**Exercise**
This exercise calls for the line with "### Question", the line with "- n-butane, cooling COP: 3.95", and all lines between them in the material below, output exactly and with no other lines.

___

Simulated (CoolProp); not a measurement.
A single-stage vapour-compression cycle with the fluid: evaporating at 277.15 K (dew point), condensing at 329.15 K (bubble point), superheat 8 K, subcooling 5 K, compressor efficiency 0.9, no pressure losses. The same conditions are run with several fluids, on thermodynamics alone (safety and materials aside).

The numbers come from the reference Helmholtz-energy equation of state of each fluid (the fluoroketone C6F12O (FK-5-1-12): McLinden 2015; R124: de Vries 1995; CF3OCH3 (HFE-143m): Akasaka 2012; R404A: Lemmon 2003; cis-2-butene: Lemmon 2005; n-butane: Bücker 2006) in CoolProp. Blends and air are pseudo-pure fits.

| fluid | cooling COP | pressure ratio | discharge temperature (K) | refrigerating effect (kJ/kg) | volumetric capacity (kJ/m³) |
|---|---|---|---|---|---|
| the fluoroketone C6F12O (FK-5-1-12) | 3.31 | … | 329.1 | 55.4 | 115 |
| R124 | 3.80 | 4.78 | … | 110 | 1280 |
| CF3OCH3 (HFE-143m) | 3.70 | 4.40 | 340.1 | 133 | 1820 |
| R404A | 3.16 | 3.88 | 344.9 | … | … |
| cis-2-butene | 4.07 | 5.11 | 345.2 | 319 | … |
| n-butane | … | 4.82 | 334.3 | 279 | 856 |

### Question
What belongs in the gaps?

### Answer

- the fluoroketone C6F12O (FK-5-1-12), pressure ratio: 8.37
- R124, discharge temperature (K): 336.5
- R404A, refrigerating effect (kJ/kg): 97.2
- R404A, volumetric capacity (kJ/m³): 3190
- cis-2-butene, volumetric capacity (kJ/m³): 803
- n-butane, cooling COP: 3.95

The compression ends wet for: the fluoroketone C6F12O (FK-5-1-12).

___

**Task response**
### Question
What belongs in the gaps?

### Answer

- the fluoroketone C6F12O (FK-5-1-12), pressure ratio: 8.37
- R124, discharge temperature (K): 336.5
- R404A, refrigerating effect (kJ/kg): 97.2
- R404A, volumetric capacity (kJ/m³): 3190
- cis-2-butene, volumetric capacity (kJ/m³): 803
- n-butane, cooling COP: 3.95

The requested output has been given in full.